## REQUIRED ACTION
Hand back the entries below exactly.

## STORED DATA
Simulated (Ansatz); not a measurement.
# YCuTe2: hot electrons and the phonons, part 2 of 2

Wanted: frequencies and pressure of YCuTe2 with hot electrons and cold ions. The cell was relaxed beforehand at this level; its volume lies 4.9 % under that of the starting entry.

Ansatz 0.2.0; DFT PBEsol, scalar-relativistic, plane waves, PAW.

## ANSWER SPACE
Simulated (Ansatz); not a measurement.
# YCuTe2: hot electrons and the phonons, part 2 of 2

Wanted: frequencies and pressure of YCuTe2 with hot electrons and cold ions. The cell was relaxed beforehand at this level; its volume lies 4.9 % under that of the starting entry.

Ansatz 0.2.0; DFT PBEsol, scalar-relativistic, plane waves, PAW.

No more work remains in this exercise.